========================================

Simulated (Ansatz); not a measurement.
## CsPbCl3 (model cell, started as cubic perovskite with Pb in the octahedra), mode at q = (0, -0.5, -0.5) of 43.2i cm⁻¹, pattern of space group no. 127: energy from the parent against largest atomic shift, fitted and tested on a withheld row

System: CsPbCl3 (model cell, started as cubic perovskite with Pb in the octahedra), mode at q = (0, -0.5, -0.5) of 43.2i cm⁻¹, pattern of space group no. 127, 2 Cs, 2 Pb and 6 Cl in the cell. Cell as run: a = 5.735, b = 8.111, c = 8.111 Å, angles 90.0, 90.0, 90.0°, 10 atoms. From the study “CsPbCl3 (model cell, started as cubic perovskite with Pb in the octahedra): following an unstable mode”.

========================================

**Brief**
Each line of the material above must be retyped exactly as written.

**Task answer**
Simulated (Ansatz); not a measurement.
## CsPbCl3 (model cell, started as cubic perovskite with Pb in the octahedra), mode at q = (0, -0.5, -0.5) of 43.2i cm⁻¹, pattern of space group no. 127: energy from the parent against largest atomic shift, fitted and tested on a withheld row

System: CsPbCl3 (model cell, started as cubic perovskite with Pb in the octahedra), mode at q = (0, -0.5, -0.5) of 43.2i cm⁻¹, pattern of space group no. 127, 2 Cs, 2 Pb and 6 Cl in the cell. Cell as run: a = 5.735, b = 8.111, c = 8.111 Å, angles 90.0, 90.0, 90.0°, 10 atoms. From the study “CsPbCl3 (model cell, started as cubic perovskite with Pb in the octahedra): following an unstable mode”.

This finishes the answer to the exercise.